BRIEF:
Word for word, restate the lines from the start of the data down to the line with "the k mesh?", both included.

Segment Open
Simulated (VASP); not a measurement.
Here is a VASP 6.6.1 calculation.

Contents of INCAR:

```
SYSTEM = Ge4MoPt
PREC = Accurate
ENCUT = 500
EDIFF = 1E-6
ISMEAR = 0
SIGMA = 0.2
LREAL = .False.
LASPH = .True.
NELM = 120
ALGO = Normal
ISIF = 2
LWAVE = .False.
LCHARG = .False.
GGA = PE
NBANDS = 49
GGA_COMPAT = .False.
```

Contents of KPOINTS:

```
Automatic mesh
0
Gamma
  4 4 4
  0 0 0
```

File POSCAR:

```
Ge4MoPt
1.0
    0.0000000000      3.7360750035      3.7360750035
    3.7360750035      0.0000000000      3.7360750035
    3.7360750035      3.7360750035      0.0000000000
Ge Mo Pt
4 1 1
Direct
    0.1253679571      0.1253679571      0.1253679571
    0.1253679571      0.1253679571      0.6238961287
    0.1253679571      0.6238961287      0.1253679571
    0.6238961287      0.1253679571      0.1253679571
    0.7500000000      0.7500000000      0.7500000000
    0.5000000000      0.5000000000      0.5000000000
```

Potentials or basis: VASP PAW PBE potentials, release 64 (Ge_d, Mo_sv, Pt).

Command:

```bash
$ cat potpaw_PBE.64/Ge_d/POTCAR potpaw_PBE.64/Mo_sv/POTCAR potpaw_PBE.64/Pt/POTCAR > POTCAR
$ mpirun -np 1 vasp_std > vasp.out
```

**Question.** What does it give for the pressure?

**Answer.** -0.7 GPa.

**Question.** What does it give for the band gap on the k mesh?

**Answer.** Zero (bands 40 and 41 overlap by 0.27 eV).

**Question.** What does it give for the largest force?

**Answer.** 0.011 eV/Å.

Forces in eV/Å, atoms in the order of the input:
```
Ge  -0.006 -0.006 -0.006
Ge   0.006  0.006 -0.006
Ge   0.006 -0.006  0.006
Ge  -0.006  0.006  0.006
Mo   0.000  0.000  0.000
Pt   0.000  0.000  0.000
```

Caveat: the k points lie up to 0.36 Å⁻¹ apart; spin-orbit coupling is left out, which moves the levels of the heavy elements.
Segment Closed

EXERCISE OUTPUT:
Simulated (VASP); not a measurement.
Here is a VASP 6.6.1 calculation.

Contents of INCAR:

```
SYSTEM = Ge4MoPt
PREC = Accurate
ENCUT = 500
EDIFF = 1E-6
ISMEAR = 0
SIGMA = 0.2
LREAL = .False.
LASPH = .True.
NELM = 120
ALGO = Normal
ISIF = 2
LWAVE = .False.
LCHARG = .False.
GGA = PE
NBANDS = 49
GGA_COMPAT = .False.
```

Contents of KPOINTS:

```
Automatic mesh
0
Gamma
  4 4 4
  0 0 0
```

File POSCAR:

```
Ge4MoPt
1.0
    0.0000000000      3.7360750035      3.7360750035
    3.7360750035      0.0000000000      3.7360750035
    3.7360750035      3.7360750035      0.0000000000
Ge Mo Pt
4 1 1
Direct
    0.1253679571      0.1253679571      0.1253679571
    0.1253679571      0.1253679571      0.6238961287
    0.1253679571      0.6238961287      0.1253679571
    0.6238961287      0.1253679571      0.1253679571
    0.7500000000      0.7500000000      0.7500000000
    0.5000000000      0.5000000000      0.5000000000
```

Potentials or basis: VASP PAW PBE potentials, release 64 (Ge_d, Mo_sv, Pt).

Command:

```bash
$ cat potpaw_PBE.64/Ge_d/POTCAR potpaw_PBE.64/Mo_sv/POTCAR potpaw_PBE.64/Pt/POTCAR > POTCAR
$ mpirun -np 1 vasp_std > vasp.out
```

**Question.** What does it give for the pressure?

**Answer.** -0.7 GPa.

**Question.** What does it give for the band gap on the k mesh?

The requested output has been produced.